• **Work instruction**:
The data below holds a line containing "Program: Ansatz 0.2.0" and a line containing "- Free energy: -16538.9931"; please quote exactly those two lines and every line between them, and nothing else.

------ Records shown ------
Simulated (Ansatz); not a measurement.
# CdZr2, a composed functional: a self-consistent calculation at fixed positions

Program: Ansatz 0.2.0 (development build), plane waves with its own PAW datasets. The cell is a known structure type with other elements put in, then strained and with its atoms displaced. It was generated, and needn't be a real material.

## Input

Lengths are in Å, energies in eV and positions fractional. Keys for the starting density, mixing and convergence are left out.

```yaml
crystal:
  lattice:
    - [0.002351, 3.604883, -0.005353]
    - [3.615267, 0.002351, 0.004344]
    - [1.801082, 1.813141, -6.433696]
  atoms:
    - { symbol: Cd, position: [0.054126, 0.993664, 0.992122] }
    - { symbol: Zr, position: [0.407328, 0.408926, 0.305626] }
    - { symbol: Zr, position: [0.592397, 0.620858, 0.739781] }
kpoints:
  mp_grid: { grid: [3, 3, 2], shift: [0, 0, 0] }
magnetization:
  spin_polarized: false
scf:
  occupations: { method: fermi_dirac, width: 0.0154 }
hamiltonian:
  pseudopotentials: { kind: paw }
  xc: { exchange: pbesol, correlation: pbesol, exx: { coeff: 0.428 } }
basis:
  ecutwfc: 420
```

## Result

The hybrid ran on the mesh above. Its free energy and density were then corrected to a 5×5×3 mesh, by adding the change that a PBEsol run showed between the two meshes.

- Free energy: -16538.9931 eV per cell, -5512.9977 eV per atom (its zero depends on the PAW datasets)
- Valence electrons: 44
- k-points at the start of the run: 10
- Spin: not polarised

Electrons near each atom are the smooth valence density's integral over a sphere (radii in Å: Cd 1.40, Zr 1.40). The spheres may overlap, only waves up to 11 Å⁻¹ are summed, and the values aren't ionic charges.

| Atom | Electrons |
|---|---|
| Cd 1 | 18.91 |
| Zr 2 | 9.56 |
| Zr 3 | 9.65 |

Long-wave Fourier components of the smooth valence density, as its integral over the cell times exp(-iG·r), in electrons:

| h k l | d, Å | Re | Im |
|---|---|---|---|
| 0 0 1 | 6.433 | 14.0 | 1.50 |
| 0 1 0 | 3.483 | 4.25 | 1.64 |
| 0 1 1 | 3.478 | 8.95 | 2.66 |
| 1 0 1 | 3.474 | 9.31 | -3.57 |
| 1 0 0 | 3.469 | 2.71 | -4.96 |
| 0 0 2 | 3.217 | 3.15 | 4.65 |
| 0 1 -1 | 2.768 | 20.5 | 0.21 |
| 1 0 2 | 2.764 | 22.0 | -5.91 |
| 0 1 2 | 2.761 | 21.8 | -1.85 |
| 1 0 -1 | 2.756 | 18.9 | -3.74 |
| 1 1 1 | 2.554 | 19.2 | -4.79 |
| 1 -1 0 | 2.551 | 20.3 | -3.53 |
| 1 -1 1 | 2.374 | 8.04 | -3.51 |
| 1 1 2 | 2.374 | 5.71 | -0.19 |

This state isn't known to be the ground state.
------

• **Task result**:
Program: Ansatz 0.2.0 (development build), plane waves with its own PAW datasets. The cell is a known structure type with other elements put in, then strained and with its atoms displaced. It was generated, and needn't be a real material.

## Input

Lengths are in Å, energies in eV and positions fractional. Keys for the starting density, mixing and convergence are left out.

```yaml
crystal:
  lattice:
    - [0.002351, 3.604883, -0.005353]
    - [3.615267, 0.002351, 0.004344]
    - [1.801082, 1.813141, -6.433696]
  atoms:
    - { symbol: Cd, position: [0.054126, 0.993664, 0.992122] }
    - { symbol: Zr, position: [0.407328, 0.408926, 0.305626] }
    - { symbol: Zr, position: [0.592397, 0.620858, 0.739781] }
kpoints:
  mp_grid: { grid: [3, 3, 2], shift: [0, 0, 0] }
magnetization:
  spin_polarized: false
scf:
  occupations: { method: fermi_dirac, width: 0.0154 }
hamiltonian:
  pseudopotentials: { kind: paw }
  xc: { exchange: pbesol, correlation: pbesol, exx: { coeff: 0.428 } }
basis:
  ecutwfc: 420
```

## Result

The hybrid ran on the mesh above. Its free energy and density were then corrected to a 5×5×3 mesh, by adding the change that a PBEsol run showed between the two meshes.

- Free energy: -16538.9931 eV per cell, -5512.9977 eV per atom (its zero depends on the PAW datasets)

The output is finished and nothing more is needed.